WORK ITEM — Go through the entries below from the first line and output each one exactly, up to and including the line with "How does the".

DATA SECTION —

=== Section Start ===

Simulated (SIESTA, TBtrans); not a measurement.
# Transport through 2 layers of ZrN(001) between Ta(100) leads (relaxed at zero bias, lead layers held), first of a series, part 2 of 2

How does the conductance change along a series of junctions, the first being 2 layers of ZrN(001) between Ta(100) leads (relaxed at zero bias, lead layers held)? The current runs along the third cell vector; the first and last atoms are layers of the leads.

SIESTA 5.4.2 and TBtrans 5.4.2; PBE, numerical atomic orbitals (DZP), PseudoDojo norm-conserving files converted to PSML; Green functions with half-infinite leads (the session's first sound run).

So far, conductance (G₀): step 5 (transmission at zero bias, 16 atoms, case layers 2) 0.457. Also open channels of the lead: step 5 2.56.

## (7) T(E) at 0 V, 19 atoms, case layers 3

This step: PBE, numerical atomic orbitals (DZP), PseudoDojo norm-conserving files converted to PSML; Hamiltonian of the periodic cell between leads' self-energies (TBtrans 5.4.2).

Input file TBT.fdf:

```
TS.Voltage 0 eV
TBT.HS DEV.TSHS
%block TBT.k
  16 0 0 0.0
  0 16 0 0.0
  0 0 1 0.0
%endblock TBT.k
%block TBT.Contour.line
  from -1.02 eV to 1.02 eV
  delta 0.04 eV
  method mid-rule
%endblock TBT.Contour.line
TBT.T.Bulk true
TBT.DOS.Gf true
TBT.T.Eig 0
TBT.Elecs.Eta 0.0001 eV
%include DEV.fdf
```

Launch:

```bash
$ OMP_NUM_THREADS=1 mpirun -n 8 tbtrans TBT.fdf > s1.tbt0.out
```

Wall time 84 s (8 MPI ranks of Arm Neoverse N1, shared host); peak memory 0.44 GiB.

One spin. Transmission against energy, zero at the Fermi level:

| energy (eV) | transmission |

=== Section End ===

YOUR RESPONSE —
Simulated (SIESTA, TBtrans); not a measurement.
# Transport through 2 layers of ZrN(001) between Ta(100) leads (relaxed at zero bias, lead layers held), first of a series, part 2 of 2

How does the conductance change along a series of junctions, the first being 2 layers of ZrN(001) between Ta(100) leads (relaxed at zero bias, lead layers held)? The current runs along the third cell vector; the first and last atoms are layers of the leads.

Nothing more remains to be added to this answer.